Excerpted data:
=== Begin Enclosure ===

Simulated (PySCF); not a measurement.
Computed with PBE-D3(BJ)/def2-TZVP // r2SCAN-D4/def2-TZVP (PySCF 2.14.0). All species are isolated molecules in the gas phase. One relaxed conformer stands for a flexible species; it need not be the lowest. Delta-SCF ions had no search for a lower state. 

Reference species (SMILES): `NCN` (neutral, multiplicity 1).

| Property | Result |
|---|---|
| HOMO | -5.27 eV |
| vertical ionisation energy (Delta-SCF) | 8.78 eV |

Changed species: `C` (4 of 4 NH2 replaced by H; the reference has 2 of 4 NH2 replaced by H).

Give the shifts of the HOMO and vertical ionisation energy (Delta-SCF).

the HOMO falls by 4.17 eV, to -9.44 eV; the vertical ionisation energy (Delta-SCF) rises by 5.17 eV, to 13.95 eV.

=== End Enclosure ===

Task item:
Copy out the entries above again, keeping them exact.

Your solution:
Simulated (PySCF); not a measurement.
Computed with PBE-D3(BJ)/def2-TZVP // r2SCAN-D4/def2-TZVP (PySCF 2.14.0). All species are isolated molecules in the gas phase. One relaxed conformer stands for a flexible species; it need not be the lowest. Delta-SCF ions had no search for a lower state. 

Reference species (SMILES): `NCN` (neutral, multiplicity 1).

| Property | Result |
|---|---|
| HOMO | -5.27 eV |
| vertical ionisation energy (Delta-SCF) | 8.78 eV |

Changed species: `C` (4 of 4 NH2 replaced by H; the reference has 2 of 4 NH2 replaced by H).

Give the shifts of the HOMO and vertical ionisation energy (Delta-SCF).

the HOMO falls by 4.17 eV, to -9.44 eV; the vertical ionisation energy (Delta-SCF) rises by 5.17 eV, to 13.95 eV.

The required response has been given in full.